Data extract Block Start
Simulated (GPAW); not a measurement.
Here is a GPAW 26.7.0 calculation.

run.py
Data extract Block End

- _Work request_
Without any alteration, repeat the entire listing.

- _Written answer_
Simulated (GPAW); not a measurement.
Here is a GPAW 26.7.0 calculation.

run.py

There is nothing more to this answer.